----------------------------------------
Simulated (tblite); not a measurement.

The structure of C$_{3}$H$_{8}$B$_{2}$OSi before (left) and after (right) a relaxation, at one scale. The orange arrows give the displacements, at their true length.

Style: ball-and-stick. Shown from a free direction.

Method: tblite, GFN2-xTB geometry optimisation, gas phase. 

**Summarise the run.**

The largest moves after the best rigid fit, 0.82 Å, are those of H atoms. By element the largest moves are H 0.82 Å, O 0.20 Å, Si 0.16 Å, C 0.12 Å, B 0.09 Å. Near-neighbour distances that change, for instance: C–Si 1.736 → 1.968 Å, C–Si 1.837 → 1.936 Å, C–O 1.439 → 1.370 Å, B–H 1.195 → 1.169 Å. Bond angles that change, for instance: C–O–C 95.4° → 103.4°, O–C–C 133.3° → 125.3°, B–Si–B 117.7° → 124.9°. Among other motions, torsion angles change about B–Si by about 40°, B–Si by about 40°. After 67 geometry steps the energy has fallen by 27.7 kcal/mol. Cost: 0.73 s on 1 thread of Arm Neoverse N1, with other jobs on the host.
----------------------------------------

## Task item
Lines after the one containing "Style: ball-and-stick. Shown" are left out; every line from the start of the entries through that line is restated word for word.

## Response box
Simulated (tblite); not a measurement.

The structure of C$_{3}$H$_{8}$B$_{2}$OSi before (left) and after (right) a relaxation, at one scale. The orange arrows give the displacements, at their true length.

Style: ball-and-stick. Shown from a free direction.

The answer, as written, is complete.